ACTION ITEM — Your answer must consist solely of the lines from the start of the entries below through the line with "of what order?", unchanged.

SUPPLIED DATA —
┄┄┄┄┄┄┄┄┄┄

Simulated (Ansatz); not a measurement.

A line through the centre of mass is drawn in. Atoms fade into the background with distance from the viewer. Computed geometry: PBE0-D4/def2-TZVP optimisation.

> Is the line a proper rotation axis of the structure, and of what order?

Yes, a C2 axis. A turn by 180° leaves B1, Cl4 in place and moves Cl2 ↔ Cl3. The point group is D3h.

┄┄┄┄┄┄┄┄┄┄

WRITTEN REPLY —
Simulated (Ansatz); not a measurement.

A line through the centre of mass is drawn in. Atoms fade into the background with distance from the viewer. Computed geometry: PBE0-D4/def2-TZVP optimisation.

> Is the line a proper rotation axis of the structure, and of what order?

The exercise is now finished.